**Assignment**
Each line from the beginning of the entries below through the line that includes "Reaction (SMILES): CC=O" must be returned exactly as given.

**Stored data**
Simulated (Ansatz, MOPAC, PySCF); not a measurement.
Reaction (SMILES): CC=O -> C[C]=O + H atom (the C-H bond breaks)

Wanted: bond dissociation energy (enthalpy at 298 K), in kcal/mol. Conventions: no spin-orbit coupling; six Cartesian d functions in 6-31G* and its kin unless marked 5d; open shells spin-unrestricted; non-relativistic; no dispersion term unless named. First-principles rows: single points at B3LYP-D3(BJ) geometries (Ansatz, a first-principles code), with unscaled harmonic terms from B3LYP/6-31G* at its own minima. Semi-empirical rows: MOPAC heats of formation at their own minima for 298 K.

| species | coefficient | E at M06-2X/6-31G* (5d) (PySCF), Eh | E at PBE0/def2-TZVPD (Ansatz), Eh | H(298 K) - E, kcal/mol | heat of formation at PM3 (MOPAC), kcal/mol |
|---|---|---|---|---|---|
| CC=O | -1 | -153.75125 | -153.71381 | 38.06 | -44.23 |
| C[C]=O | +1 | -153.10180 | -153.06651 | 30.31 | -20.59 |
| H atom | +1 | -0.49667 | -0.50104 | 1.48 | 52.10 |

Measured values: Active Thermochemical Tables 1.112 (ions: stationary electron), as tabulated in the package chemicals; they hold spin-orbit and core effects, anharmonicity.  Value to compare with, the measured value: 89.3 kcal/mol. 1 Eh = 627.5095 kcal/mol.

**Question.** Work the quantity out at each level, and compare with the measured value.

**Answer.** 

**Exercise solution**
Simulated (Ansatz, MOPAC, PySCF); not a measurement.
Reaction (SMILES): CC=O -> C[C]=O + H atom (the C-H bond breaks)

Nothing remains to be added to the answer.